_ENTRIES SHOWN_.
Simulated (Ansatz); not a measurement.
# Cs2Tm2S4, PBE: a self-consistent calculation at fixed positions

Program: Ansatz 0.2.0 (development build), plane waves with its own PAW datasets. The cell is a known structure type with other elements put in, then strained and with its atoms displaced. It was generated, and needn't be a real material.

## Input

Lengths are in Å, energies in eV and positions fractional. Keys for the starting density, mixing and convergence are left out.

_ASSIGNED TASK_.
Give again, unchanged, the lines running from the top of the material above through the line that has "# Cs2Tm2S4, PBE: a", and nothing more.

_EXERCISE RESPONSE_.
Simulated (Ansatz); not a measurement.
# Cs2Tm2S4, PBE: a self-consistent calculation at fixed positions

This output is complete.